__Provided records__.
****************************************

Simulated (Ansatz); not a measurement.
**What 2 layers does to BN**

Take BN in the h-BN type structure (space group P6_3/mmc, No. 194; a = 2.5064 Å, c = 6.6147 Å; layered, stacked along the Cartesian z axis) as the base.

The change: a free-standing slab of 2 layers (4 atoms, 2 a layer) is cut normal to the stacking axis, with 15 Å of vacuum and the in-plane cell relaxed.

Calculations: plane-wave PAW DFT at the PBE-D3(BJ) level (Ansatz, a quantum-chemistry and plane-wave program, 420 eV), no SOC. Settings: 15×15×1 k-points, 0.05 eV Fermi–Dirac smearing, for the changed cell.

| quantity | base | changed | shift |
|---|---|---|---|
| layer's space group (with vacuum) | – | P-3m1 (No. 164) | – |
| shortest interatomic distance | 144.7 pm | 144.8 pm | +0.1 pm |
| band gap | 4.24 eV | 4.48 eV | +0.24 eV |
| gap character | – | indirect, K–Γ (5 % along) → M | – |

****************************************

__Task item__. The expected response reproduces all of the data precisely.

__Exercise answer__.
Simulated (Ansatz); not a measurement.
**What 2 layers does to BN**

Take BN in the h-BN type structure (space group P6_3/mmc, No. 194; a = 2.5064 Å, c = 6.6147 Å; layered, stacked along the Cartesian z axis) as the base.

The change: a free-standing slab of 2 layers (4 atoms, 2 a layer) is cut normal to the stacking axis, with 15 Å of vacuum and the in-plane cell relaxed.

Calculations: plane-wave PAW DFT at the PBE-D3(BJ) level (Ansatz, a quantum-chemistry and plane-wave program, 420 eV), no SOC. Settings: 15×15×1 k-points, 0.05 eV Fermi–Dirac smearing, for the changed cell.

| quantity | base | changed | shift |
|---|---|---|---|
| layer's space group (with vacuum) | – | P-3m1 (No. 164) | – |
| shortest interatomic distance | 144.7 pm | 144.8 pm | +0.1 pm |
| band gap | 4.24 eV | 4.48 eV | +0.24 eV |
| gap character | – | indirect, K–Γ (5 % along) → M | – |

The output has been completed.